→ **Record extracts**
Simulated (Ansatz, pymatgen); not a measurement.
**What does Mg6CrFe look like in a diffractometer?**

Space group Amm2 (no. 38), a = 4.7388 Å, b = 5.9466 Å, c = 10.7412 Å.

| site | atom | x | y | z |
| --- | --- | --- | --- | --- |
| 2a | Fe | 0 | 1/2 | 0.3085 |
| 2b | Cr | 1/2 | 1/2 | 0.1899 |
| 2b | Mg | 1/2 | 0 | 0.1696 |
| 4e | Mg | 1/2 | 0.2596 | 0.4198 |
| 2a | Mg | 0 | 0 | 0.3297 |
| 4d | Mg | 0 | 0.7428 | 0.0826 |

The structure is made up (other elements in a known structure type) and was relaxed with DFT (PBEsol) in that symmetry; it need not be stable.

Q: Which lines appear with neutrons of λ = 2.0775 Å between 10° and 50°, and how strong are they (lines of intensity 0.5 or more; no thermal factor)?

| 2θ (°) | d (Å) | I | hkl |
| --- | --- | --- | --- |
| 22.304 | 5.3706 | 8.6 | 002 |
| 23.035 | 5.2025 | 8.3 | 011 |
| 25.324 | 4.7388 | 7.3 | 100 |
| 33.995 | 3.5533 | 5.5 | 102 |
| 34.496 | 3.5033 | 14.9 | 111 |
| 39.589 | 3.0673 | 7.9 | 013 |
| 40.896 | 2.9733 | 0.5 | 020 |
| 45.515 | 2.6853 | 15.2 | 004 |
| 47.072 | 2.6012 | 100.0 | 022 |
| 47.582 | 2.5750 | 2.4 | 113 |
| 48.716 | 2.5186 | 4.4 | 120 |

→ **Work request**
Transcribe verbatim. Cover the lines from the first line of the entries above to the line containing "0 | 0.1696 |", inclusive.

→ **Task solution**
Simulated (Ansatz, pymatgen); not a measurement.
**What does Mg6CrFe look like in a diffractometer?**

Space group Amm2 (no. 38), a = 4.7388 Å, b = 5.9466 Å, c = 10.7412 Å.

| site | atom | x | y | z |
| --- | --- | --- | --- | --- |
| 2a | Fe | 0 | 1/2 | 0.3085 |
| 2b | Cr | 1/2 | 1/2 | 0.1899 |
| 2b | Mg | 1/2 | 0 | 0.1696 |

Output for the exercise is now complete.